*** Opening of Data under study ***

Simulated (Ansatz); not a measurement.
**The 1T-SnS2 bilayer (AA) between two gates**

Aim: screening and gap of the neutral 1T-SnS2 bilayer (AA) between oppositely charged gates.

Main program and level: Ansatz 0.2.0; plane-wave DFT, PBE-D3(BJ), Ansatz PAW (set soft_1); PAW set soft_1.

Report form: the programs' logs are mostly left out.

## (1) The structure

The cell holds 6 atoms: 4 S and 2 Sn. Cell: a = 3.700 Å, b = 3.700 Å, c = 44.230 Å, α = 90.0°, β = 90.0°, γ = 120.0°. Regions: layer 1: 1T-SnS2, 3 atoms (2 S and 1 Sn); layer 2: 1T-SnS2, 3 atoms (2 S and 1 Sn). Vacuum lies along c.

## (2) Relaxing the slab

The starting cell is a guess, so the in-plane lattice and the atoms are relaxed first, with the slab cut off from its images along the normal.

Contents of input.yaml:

*** Close of Data under study ***

Requirement →
Type out the material again, matching every line.

Task answer →
Simulated (Ansatz); not a measurement.
**The 1T-SnS2 bilayer (AA) between two gates**

Aim: screening and gap of the neutral 1T-SnS2 bilayer (AA) between oppositely charged gates.

Main program and level: Ansatz 0.2.0; plane-wave DFT, PBE-D3(BJ), Ansatz PAW (set soft_1); PAW set soft_1.

Report form: the programs' logs are mostly left out.

## (1) The structure

The cell holds 6 atoms: 4 S and 2 Sn. Cell: a = 3.700 Å, b = 3.700 Å, c = 44.230 Å, α = 90.0°, β = 90.0°, γ = 120.0°. Regions: layer 1: 1T-SnS2, 3 atoms (2 S and 1 Sn); layer 2: 1T-SnS2, 3 atoms (2 S and 1 Sn). Vacuum lies along c.

## (2) Relaxing the slab

The starting cell is a guess, so the in-plane lattice and the atoms are relaxed first, with the slab cut off from its images along the normal.

Contents of input.yaml:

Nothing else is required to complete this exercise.